Extracted material:
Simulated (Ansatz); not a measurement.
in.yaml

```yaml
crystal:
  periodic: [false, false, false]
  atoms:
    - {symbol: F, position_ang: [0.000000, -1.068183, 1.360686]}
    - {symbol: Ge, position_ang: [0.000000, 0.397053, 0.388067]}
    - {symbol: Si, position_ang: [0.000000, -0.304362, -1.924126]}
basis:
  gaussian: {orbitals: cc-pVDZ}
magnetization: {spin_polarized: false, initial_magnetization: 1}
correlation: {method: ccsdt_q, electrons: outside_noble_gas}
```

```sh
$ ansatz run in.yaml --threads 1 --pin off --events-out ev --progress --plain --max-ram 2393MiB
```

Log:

Task item:
Return the listing. Match it exactly.

Task answer:
Simulated (Ansatz); not a measurement.
in.yaml

```yaml
crystal:
  periodic: [false, false, false]
  atoms:
    - {symbol: F, position_ang: [0.000000, -1.068183, 1.360686]}
    - {symbol: Ge, position_ang: [0.000000, 0.397053, 0.388067]}
    - {symbol: Si, position_ang: [0.000000, -0.304362, -1.924126]}
basis:
  gaussian: {orbitals: cc-pVDZ}
magnetization: {spin_polarized: false, initial_magnetization: 1}
correlation: {method: ccsdt_q, electrons: outside_noble_gas}
```

```sh
$ ansatz run in.yaml --threads 1 --pin off --events-out ev --progress --plain --max-ram 2393MiB
```

Log:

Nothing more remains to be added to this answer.